— WORK ORDER —
Return the listing in full. Keep every word as it stands.

........
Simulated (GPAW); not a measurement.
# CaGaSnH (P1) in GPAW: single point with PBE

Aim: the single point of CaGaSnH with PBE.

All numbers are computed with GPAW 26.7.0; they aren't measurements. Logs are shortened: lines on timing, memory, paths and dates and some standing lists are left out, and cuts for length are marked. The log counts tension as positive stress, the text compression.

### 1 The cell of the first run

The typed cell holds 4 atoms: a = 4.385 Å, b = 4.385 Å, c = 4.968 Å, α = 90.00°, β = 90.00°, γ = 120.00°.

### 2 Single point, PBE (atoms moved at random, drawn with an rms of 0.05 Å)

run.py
........

— RESULT —
Simulated (GPAW); not a measurement.
# CaGaSnH (P1) in GPAW: single point with PBE

Aim: the single point of CaGaSnH with PBE.

All numbers are computed with GPAW 26.7.0; they aren't measurements. Logs are shortened: lines on timing, memory, paths and dates and some standing lists are left out, and cuts for length are marked. The log counts tension as positive stress, the text compression.

### 1 The cell of the first run

The typed cell holds 4 atoms: a = 4.385 Å, b = 4.385 Å, c = 4.968 Å, α = 90.00°, β = 90.00°, γ = 120.00°.

### 2 Single point, PBE (atoms moved at random, drawn with an rms of 0.05 Å)

run.py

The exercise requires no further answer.